ASSIGNMENT
Reproduce the following material exactly, including every line.

SUPPLIED ENTRIES
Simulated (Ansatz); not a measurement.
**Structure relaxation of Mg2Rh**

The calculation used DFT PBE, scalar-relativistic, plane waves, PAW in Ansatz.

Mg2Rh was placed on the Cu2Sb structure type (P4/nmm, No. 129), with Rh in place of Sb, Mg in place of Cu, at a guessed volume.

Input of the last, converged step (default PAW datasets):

ANSWER SECTION
Simulated (Ansatz); not a measurement.
**Structure relaxation of Mg2Rh**

The calculation used DFT PBE, scalar-relativistic, plane waves, PAW in Ansatz.

Mg2Rh was placed on the Cu2Sb structure type (P4/nmm, No. 129), with Rh in place of Sb, Mg in place of Cu, at a guessed volume.

Input of the last, converged step (default PAW datasets):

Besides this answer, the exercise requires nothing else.